#### Extracted material
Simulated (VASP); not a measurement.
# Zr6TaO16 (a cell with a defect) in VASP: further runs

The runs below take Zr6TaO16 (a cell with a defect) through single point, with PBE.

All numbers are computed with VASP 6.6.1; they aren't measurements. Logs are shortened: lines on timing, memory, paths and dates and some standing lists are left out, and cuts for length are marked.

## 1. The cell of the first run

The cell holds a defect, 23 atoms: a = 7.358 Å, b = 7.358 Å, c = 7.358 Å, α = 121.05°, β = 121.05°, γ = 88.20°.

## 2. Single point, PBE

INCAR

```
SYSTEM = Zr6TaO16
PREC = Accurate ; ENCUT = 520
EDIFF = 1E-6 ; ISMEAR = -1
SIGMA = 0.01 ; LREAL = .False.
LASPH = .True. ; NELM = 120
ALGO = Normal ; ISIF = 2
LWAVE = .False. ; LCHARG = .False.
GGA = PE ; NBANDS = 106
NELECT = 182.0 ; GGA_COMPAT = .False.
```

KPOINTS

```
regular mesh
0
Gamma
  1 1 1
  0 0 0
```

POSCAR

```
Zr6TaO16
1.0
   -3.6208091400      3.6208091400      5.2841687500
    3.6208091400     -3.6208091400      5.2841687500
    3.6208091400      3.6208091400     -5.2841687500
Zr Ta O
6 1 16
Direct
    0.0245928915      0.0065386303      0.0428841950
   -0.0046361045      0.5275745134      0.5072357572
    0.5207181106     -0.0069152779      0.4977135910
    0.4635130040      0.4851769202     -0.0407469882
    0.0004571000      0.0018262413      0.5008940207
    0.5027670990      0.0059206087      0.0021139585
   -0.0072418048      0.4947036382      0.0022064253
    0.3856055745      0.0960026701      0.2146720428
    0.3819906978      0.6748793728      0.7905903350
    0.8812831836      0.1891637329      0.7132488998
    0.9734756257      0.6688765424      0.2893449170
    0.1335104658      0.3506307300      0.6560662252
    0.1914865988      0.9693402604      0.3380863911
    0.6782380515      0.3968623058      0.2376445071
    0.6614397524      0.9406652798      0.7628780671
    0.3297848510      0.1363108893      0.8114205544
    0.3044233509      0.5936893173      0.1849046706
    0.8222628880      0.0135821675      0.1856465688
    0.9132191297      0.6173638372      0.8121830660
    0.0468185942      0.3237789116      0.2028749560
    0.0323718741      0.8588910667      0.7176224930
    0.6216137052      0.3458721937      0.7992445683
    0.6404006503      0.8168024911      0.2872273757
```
########

Return, exactly, the lines from the first line of the records above to the line containing "The runs below", both included.

▶ Answer section
Simulated (VASP); not a measurement.
# Zr6TaO16 (a cell with a defect) in VASP: further runs

The runs below take Zr6TaO16 (a cell with a defect) through single point, with PBE.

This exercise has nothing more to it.